● **WORK ITEM**
Each line in the listing is to be restated exactly.

● **GIVEN ENTRIES**
+===+

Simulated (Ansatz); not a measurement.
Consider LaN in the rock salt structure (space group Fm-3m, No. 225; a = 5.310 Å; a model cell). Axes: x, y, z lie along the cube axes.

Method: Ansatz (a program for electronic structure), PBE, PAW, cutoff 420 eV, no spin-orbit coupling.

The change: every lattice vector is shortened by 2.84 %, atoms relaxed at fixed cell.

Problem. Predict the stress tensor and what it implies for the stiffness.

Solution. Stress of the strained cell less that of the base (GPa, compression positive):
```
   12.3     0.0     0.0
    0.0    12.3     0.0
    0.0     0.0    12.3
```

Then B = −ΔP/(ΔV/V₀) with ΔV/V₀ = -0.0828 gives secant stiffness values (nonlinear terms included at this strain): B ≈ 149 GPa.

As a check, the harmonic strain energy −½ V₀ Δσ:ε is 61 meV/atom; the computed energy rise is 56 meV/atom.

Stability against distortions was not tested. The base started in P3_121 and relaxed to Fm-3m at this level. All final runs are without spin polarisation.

+===+

● **WRITTEN RESPONSE**
Simulated (Ansatz); not a measurement.
Consider LaN in the rock salt structure (space group Fm-3m, No. 225; a = 5.310 Å; a model cell). Axes: x, y, z lie along the cube axes.

Method: Ansatz (a program for electronic structure), PBE, PAW, cutoff 420 eV, no spin-orbit coupling.

The change: every lattice vector is shortened by 2.84 %, atoms relaxed at fixed cell.

Problem. Predict the stress tensor and what it implies for the stiffness.

Solution. Stress of the strained cell less that of the base (GPa, compression positive):
```
   12.3     0.0     0.0
    0.0    12.3     0.0
    0.0     0.0    12.3
```

Then B = −ΔP/(ΔV/V₀) with ΔV/V₀ = -0.0828 gives secant stiffness values (nonlinear terms included at this strain): B ≈ 149 GPa.

As a check, the harmonic strain energy −½ V₀ Δσ:ε is 61 meV/atom; the computed energy rise is 56 meV/atom.

Stability against distortions was not tested. The base started in P3_121 and relaxed to Fm-3m at this level. All final runs are without spin polarisation.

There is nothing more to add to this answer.